======== Recorded information ========

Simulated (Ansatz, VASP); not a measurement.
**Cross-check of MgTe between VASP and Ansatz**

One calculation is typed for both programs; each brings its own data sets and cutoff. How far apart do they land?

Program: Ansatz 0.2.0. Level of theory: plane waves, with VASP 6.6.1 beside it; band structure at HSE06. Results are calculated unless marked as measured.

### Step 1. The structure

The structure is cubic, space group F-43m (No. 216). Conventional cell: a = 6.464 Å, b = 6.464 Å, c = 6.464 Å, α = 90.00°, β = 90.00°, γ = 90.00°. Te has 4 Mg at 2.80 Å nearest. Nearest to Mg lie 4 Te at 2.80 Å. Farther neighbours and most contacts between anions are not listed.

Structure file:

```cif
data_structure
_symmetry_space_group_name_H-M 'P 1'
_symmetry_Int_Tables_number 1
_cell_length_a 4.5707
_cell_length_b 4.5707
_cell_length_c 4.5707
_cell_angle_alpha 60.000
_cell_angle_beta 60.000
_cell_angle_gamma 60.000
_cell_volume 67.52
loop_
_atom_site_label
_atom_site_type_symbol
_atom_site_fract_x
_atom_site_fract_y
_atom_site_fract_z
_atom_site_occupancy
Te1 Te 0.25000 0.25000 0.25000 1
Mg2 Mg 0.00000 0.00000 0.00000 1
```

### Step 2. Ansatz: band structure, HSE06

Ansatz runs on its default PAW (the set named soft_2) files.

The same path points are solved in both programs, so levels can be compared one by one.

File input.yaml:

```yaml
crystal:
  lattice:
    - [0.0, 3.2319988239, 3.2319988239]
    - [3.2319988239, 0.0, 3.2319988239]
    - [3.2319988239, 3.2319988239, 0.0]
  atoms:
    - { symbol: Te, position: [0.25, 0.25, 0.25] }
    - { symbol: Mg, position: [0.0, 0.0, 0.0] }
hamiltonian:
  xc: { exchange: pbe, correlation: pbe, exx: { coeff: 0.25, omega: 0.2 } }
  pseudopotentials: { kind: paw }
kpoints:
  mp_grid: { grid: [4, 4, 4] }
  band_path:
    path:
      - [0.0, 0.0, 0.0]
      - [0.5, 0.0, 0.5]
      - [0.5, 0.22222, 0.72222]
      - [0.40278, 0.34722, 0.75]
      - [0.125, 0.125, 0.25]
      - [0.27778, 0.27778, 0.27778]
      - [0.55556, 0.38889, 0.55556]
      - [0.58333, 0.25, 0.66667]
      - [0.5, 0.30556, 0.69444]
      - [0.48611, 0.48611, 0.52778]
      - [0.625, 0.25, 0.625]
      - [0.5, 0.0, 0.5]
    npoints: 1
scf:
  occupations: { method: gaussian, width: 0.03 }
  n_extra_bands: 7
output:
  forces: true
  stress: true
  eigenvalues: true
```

========

Assignment | Please print the records above exactly from their first line. End with the line containing "One calculation is", and include it.

Answer space |
Simulated (Ansatz, VASP); not a measurement.
**Cross-check of MgTe between VASP and Ansatz**

One calculation is typed for both programs; each brings its own data sets and cutoff. How far apart do they land?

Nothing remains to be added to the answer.